# Work item:
Copy out the entries that follow. Leave none out.

Start of Block

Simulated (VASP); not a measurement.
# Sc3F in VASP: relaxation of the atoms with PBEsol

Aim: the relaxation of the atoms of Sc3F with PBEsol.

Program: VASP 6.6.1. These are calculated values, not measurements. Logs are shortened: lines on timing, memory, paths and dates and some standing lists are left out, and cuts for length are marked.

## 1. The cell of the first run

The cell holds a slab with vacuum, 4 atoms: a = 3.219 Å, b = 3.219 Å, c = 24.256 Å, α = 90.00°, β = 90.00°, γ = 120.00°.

End of Block

# Expected answer:
Simulated (VASP); not a measurement.
# Sc3F in VASP: relaxation of the atoms with PBEsol

Aim: the relaxation of the atoms of Sc3F with PBEsol.

Program: VASP 6.6.1. These are calculated values, not measurements. Logs are shortened: lines on timing, memory, paths and dates and some standing lists are left out, and cuts for length are marked.

## 1. The cell of the first run

The cell holds a slab with vacuum, 4 atoms: a = 3.219 Å, b = 3.219 Å, c = 24.256 Å, α = 90.00°, β = 90.00°, γ = 120.00°.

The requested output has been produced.